Recorded information –
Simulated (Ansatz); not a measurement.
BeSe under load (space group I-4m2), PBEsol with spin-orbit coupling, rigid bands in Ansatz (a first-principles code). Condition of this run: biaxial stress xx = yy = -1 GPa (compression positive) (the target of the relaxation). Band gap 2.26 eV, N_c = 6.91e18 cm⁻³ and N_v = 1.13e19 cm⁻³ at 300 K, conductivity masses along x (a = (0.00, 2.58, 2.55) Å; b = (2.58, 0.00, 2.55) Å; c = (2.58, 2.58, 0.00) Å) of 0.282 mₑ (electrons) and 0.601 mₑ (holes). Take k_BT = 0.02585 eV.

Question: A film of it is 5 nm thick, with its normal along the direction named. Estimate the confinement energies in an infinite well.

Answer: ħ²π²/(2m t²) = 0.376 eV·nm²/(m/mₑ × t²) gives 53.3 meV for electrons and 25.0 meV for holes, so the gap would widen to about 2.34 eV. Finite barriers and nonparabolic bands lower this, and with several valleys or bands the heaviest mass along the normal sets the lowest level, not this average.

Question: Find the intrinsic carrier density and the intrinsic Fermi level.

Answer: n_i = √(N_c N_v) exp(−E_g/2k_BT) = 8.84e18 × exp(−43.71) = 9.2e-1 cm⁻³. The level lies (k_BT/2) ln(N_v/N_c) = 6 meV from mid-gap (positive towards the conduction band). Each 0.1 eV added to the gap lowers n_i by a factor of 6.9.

Task item – Make an exact transcription of the entries above.

Your solution –
Simulated (Ansatz); not a measurement.
BeSe under load (space group I-4m2), PBEsol with spin-orbit coupling, rigid bands in Ansatz (a first-principles code). Condition of this run: biaxial stress xx = yy = -1 GPa (compression positive) (the target of the relaxation). Band gap 2.26 eV, N_c = 6.91e18 cm⁻³ and N_v = 1.13e19 cm⁻³ at 300 K, conductivity masses along x (a = (0.00, 2.58, 2.55) Å; b = (2.58, 0.00, 2.55) Å; c = (2.58, 2.58, 0.00) Å) of 0.282 mₑ (electrons) and 0.601 mₑ (holes). Take k_BT = 0.02585 eV.

Question: A film of it is 5 nm thick, with its normal along the direction named. Estimate the confinement energies in an infinite well.

Answer: ħ²π²/(2m t²) = 0.376 eV·nm²/(m/mₑ × t²) gives 53.3 meV for electrons and 25.0 meV for holes, so the gap would widen to about 2.34 eV. Finite barriers and nonparabolic bands lower this, and with several valleys or bands the heaviest mass along the normal sets the lowest level, not this average.

Question: Find the intrinsic carrier density and the intrinsic Fermi level.

Answer: n_i = √(N_c N_v) exp(−E_g/2k_BT) = 8.84e18 × exp(−43.71) = 9.2e-1 cm⁻³. The level lies (k_BT/2) ln(N_v/N_c) = 6 meV from mid-gap (positive towards the conduction band). Each 0.1 eV added to the gap lowers n_i by a factor of 6.9.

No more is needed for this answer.